*Given records*.

■ ■ ■

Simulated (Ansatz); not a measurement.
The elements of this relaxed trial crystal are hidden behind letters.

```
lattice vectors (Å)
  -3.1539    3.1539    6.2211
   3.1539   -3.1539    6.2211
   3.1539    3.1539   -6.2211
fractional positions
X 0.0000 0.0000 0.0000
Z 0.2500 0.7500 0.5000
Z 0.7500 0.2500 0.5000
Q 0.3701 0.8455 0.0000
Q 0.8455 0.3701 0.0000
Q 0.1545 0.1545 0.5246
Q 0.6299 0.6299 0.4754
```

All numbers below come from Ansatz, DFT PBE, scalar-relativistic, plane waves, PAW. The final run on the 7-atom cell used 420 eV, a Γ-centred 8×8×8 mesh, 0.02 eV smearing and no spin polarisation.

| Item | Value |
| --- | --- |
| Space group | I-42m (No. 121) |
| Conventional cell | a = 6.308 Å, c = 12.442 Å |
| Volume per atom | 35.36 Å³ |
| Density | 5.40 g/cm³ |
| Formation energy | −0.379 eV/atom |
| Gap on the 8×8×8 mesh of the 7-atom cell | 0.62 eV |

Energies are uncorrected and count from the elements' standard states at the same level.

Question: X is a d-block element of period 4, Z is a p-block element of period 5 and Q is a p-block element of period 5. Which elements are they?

■ ■ ■

*Assignment*. Please copy, exactly as written, every line in the listing above from the line with "Item | Value |" up to and including the line with "Energies are uncorrected".

*Exercise result*.
| Item | Value |
| --- | --- |
| Space group | I-42m (No. 121) |
| Conventional cell | a = 6.308 Å, c = 12.442 Å |
| Volume per atom | 35.36 Å³ |
| Density | 5.40 g/cm³ |
| Formation energy | −0.379 eV/atom |
| Gap on the 8×8×8 mesh of the 7-atom cell | 0.62 eV |

Energies are uncorrected and count from the elements' standard states at the same level.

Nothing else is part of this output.